------------------------------------------------

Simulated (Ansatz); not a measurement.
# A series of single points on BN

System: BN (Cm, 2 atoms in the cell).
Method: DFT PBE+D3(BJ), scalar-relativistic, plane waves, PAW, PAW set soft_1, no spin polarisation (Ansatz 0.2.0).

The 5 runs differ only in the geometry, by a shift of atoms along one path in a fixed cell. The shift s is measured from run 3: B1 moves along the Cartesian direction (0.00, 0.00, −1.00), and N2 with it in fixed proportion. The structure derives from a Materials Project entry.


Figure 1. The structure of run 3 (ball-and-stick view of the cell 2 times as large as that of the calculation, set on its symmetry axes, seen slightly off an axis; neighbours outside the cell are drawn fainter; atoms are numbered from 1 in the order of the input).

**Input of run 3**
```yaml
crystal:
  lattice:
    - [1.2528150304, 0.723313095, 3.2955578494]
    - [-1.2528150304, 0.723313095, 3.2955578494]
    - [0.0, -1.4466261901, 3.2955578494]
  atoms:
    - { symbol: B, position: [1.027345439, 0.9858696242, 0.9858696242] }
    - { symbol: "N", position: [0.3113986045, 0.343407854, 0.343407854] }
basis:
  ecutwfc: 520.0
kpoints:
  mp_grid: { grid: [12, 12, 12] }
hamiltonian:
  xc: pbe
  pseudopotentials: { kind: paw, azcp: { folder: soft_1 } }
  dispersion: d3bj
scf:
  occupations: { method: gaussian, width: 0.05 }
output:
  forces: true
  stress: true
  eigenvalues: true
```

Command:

------------------------------------------------

(Work item) Word for word, restate the lines of the data above that fall between the line holding "Method: DFT PBE+D3(BJ), scalar-relativistic, plane" and the line holding "The 5 runs differ", inclusive, and no other lines.

(Task solution)
Method: DFT PBE+D3(BJ), scalar-relativistic, plane waves, PAW, PAW set soft_1, no spin polarisation (Ansatz 0.2.0).

The 5 runs differ only in the geometry, by a shift of atoms along one path in a fixed cell. The shift s is measured from run 3: B1 moves along the Cartesian direction (0.00, 0.00, −1.00), and N2 with it in fixed proportion. The structure derives from a Materials Project entry.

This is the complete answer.